- [GIVEN DATA]
============================================================
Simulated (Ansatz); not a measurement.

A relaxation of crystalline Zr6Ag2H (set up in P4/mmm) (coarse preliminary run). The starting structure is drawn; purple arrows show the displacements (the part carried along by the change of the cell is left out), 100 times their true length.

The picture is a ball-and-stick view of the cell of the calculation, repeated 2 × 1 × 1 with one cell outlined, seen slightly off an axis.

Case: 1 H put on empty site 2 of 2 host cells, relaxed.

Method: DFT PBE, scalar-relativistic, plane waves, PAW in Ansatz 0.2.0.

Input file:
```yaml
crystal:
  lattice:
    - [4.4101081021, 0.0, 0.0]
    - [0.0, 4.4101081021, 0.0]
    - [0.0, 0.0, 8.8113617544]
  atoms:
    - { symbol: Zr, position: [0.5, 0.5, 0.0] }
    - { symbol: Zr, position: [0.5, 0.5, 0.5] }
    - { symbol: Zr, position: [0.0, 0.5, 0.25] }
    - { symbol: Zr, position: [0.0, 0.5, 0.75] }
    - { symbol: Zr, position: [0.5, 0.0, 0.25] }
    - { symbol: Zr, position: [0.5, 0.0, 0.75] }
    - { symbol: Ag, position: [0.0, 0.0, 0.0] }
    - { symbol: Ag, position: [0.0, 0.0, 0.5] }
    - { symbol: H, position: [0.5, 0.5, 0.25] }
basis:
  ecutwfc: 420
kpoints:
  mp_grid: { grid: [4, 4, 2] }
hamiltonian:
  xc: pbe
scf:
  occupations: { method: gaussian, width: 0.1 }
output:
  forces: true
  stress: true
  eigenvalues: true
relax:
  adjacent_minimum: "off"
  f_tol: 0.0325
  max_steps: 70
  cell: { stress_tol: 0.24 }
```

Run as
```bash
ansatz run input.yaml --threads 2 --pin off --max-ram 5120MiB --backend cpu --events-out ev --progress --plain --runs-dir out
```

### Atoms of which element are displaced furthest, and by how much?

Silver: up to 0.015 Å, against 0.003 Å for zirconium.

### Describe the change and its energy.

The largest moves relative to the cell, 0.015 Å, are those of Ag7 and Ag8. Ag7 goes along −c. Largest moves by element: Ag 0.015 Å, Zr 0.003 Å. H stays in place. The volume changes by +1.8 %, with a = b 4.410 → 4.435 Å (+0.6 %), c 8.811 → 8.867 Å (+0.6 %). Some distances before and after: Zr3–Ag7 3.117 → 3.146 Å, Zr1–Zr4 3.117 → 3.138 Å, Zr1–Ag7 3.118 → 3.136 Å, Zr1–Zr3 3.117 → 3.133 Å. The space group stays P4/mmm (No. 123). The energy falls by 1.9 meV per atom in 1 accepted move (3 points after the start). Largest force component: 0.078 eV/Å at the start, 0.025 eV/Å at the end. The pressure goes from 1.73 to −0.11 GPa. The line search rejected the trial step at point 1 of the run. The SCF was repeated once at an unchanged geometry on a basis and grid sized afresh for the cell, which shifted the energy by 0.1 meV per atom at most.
============================================================

- [ASSIGNED TASK] From the line holding "Silver: up to" to the line holding "### Describe the change and its energy.", inclusive, restate each line above exactly as written.

- [RESPONSE]
Silver: up to 0.015 Å, against 0.003 Å for zirconium.

### Describe the change and its energy.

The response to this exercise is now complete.